» Requirement
Please give the listing again, word for word, with nothing left out.

» Information supplied
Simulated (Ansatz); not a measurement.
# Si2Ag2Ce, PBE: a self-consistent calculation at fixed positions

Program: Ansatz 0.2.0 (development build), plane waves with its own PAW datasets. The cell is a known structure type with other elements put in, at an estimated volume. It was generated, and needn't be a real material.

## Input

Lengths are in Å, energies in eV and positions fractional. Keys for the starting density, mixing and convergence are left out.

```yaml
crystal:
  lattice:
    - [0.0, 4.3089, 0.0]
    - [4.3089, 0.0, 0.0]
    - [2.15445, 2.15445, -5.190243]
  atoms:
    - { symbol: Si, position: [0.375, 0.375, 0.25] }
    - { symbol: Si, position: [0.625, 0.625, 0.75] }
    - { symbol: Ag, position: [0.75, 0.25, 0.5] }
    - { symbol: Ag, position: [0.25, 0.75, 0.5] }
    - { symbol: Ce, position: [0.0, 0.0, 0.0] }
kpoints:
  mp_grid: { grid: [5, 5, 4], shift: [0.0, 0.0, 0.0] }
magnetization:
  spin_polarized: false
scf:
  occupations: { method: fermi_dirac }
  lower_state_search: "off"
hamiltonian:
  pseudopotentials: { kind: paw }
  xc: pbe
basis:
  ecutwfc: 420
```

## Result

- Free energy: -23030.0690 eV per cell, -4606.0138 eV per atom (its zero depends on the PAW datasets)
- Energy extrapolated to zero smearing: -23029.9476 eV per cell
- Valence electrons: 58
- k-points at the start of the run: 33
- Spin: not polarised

» Task answer
Simulated (Ansatz); not a measurement.
# Si2Ag2Ce, PBE: a self-consistent calculation at fixed positions

Program: Ansatz 0.2.0 (development build), plane waves with its own PAW datasets. The cell is a known structure type with other elements put in, at an estimated volume. It was generated, and needn't be a real material.

## Input

Lengths are in Å, energies in eV and positions fractional. Keys for the starting density, mixing and convergence are left out.

```yaml
crystal:
  lattice:
    - [0.0, 4.3089, 0.0]
    - [4.3089, 0.0, 0.0]
    - [2.15445, 2.15445, -5.190243]
  atoms:
    - { symbol: Si, position: [0.375, 0.375, 0.25] }
    - { symbol: Si, position: [0.625, 0.625, 0.75] }
    - { symbol: Ag, position: [0.75, 0.25, 0.5] }
    - { symbol: Ag, position: [0.25, 0.75, 0.5] }
    - { symbol: Ce, position: [0.0, 0.0, 0.0] }
kpoints:
  mp_grid: { grid: [5, 5, 4], shift: [0.0, 0.0, 0.0] }
magnetization:
  spin_polarized: false
scf:
  occupations: { method: fermi_dirac }
  lower_state_search: "off"
hamiltonian:
  pseudopotentials: { kind: paw }
  xc: pbe
basis:
  ecutwfc: 420
```

## Result

- Free energy: -23030.0690 eV per cell, -4606.0138 eV per atom (its zero depends on the PAW datasets)
- Energy extrapolated to zero smearing: -23029.9476 eV per cell
- Valence electrons: 58
- k-points at the start of the run: 33
- Spin: not polarised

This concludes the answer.